ASSIGNED TASK –
Begin with the first line of the entries below. Copy each line exactly, stopping after the one that contains "A user runs".

INFORMATION SUPPLIED –
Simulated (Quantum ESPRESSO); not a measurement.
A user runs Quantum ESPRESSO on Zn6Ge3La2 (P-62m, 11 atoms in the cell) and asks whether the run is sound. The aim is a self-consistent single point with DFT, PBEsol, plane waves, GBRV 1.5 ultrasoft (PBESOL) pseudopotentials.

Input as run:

YOUR SOLUTION –
Simulated (Quantum ESPRESSO); not a measurement.
A user runs Quantum ESPRESSO on Zn6Ge3La2 (P-62m, 11 atoms in the cell) and asks whether the run is sound. The aim is a self-consistent single point with DFT, PBEsol, plane waves, GBRV 1.5 ultrasoft (PBESOL) pseudopotentials.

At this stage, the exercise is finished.